» RECORDED INFORMATION:
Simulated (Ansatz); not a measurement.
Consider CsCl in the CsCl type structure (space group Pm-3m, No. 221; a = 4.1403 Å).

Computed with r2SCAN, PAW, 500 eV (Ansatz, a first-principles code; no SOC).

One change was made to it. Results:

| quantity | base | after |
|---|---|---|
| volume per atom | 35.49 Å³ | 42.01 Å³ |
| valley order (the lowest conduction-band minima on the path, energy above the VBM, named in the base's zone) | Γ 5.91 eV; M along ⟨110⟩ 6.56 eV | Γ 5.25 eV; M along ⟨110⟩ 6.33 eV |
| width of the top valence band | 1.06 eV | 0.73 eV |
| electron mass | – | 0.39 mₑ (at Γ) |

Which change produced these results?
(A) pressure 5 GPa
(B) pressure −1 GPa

» WORK ORDER: Please repeat the material above word for word.

» PROBLEM SOLUTION:
Simulated (Ansatz); not a measurement.
Consider CsCl in the CsCl type structure (space group Pm-3m, No. 221; a = 4.1403 Å).

Computed with r2SCAN, PAW, 500 eV (Ansatz, a first-principles code; no SOC).

One change was made to it. Results:

| quantity | base | after |
|---|---|---|
| volume per atom | 35.49 Å³ | 42.01 Å³ |
| valley order (the lowest conduction-band minima on the path, energy above the VBM, named in the base's zone) | Γ 5.91 eV; M along ⟨110⟩ 6.56 eV | Γ 5.25 eV; M along ⟨110⟩ 6.33 eV |
| width of the top valence band | 1.06 eV | 0.73 eV |
| electron mass | – | 0.39 mₑ (at Γ) |

Which change produced these results?
(A) pressure 5 GPa
(B) pressure −1 GPa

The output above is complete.